Transcribe the lines from the start of the data below through the line with "Method: PBE/PAW in", word for word and nothing more.

*** Opening of GIVEN DATA ***

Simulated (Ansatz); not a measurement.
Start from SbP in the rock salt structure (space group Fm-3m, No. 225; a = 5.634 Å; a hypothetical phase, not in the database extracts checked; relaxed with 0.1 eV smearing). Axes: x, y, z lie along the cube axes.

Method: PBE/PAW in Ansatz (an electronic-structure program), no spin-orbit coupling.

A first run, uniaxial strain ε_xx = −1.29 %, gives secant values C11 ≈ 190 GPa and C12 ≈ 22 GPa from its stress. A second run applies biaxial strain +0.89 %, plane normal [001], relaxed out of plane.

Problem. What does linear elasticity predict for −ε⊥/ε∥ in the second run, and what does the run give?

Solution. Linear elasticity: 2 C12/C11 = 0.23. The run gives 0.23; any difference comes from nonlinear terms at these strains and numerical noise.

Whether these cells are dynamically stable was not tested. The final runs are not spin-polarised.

*** Close of GIVEN DATA ***

> _ANSWER SPACE_
Simulated (Ansatz); not a measurement.
Start from SbP in the rock salt structure (space group Fm-3m, No. 225; a = 5.634 Å; a hypothetical phase, not in the database extracts checked; relaxed with 0.1 eV smearing). Axes: x, y, z lie along the cube axes.

Method: PBE/PAW in Ansatz (an electronic-structure program), no spin-orbit coupling.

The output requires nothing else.